### [Action item]
From the top of the records below down to the line containing "Work out the structure from the coordinates.", reproduce every line exactly.

=== Data supplied ===
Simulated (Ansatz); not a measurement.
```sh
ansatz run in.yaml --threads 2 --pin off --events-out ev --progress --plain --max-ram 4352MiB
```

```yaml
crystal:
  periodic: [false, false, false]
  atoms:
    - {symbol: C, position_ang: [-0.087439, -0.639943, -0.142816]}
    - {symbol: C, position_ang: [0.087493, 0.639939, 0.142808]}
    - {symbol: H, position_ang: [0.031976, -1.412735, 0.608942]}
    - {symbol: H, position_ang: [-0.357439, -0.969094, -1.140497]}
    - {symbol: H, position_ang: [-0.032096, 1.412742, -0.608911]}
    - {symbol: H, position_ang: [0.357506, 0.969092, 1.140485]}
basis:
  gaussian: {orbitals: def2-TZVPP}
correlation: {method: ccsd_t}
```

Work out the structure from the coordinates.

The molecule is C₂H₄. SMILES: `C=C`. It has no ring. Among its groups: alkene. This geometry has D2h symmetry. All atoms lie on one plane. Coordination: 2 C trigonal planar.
===

### [Task output]
Simulated (Ansatz); not a measurement.
```sh
ansatz run in.yaml --threads 2 --pin off --events-out ev --progress --plain --max-ram 4352MiB
```

```yaml
crystal:
  periodic: [false, false, false]
  atoms:
    - {symbol: C, position_ang: [-0.087439, -0.639943, -0.142816]}
    - {symbol: C, position_ang: [0.087493, 0.639939, 0.142808]}
    - {symbol: H, position_ang: [0.031976, -1.412735, 0.608942]}
    - {symbol: H, position_ang: [-0.357439, -0.969094, -1.140497]}
    - {symbol: H, position_ang: [-0.032096, 1.412742, -0.608911]}
    - {symbol: H, position_ang: [0.357506, 0.969092, 1.140485]}
basis:
  gaussian: {orbitals: def2-TZVPP}
correlation: {method: ccsd_t}
```

Work out the structure from the coordinates.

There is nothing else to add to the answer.